'''

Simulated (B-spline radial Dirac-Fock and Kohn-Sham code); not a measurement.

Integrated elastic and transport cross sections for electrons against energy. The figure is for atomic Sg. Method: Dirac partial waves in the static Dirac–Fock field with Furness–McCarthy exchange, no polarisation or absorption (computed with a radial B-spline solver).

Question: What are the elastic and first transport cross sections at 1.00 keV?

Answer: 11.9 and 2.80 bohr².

'''

ASSIGNMENT: From the very first line of the records down to the line with "Question: What are", please write out each line exactly, including both ends and no other lines.

YOUR SOLUTION:
Simulated (B-spline radial Dirac-Fock and Kohn-Sham code); not a measurement.

Integrated elastic and transport cross sections for electrons against energy. The figure is for atomic Sg. Method: Dirac partial waves in the static Dirac–Fock field with Furness–McCarthy exchange, no polarisation or absorption (computed with a radial B-spline solver).

Question: What are the elastic and first transport cross sections at 1.00 keV?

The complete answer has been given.